▶ REQUIRED ACTION: Reproduce each record exactly, leaving out no line.

▶ INFORMATION:
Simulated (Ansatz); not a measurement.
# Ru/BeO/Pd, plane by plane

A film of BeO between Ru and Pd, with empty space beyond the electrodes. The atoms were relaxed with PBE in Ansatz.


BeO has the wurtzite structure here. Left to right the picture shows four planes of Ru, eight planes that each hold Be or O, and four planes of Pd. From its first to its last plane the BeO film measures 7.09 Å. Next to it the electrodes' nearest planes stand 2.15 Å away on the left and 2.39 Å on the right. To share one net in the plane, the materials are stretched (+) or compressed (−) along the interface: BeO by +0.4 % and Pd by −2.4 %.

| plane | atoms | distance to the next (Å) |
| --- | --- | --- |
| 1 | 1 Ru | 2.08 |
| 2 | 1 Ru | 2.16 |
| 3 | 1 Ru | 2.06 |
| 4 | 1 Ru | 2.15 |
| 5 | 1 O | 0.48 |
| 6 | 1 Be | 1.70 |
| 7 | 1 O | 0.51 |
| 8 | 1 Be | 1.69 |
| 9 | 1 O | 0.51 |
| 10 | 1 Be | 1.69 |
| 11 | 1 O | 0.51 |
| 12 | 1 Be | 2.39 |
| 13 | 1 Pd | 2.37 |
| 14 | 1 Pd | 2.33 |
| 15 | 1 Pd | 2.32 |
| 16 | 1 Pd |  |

▶ WRITTEN SOLUTION:
Simulated (Ansatz); not a measurement.
# Ru/BeO/Pd, plane by plane

A film of BeO between Ru and Pd, with empty space beyond the electrodes. The atoms were relaxed with PBE in Ansatz.


BeO has the wurtzite structure here. Left to right the picture shows four planes of Ru, eight planes that each hold Be or O, and four planes of Pd. From its first to its last plane the BeO film measures 7.09 Å. Next to it the electrodes' nearest planes stand 2.15 Å away on the left and 2.39 Å on the right. To share one net in the plane, the materials are stretched (+) or compressed (−) along the interface: BeO by +0.4 % and Pd by −2.4 %.

| plane | atoms | distance to the next (Å) |
| --- | --- | --- |
| 1 | 1 Ru | 2.08 |
| 2 | 1 Ru | 2.16 |
| 3 | 1 Ru | 2.06 |
| 4 | 1 Ru | 2.15 |
| 5 | 1 O | 0.48 |
| 6 | 1 Be | 1.70 |
| 7 | 1 O | 0.51 |
| 8 | 1 Be | 1.69 |
| 9 | 1 O | 0.51 |
| 10 | 1 Be | 1.69 |
| 11 | 1 O | 0.51 |
| 12 | 1 Be | 2.39 |
| 13 | 1 Pd | 2.37 |
| 14 | 1 Pd | 2.33 |
| 15 | 1 Pd | 2.32 |
| 16 | 1 Pd |  |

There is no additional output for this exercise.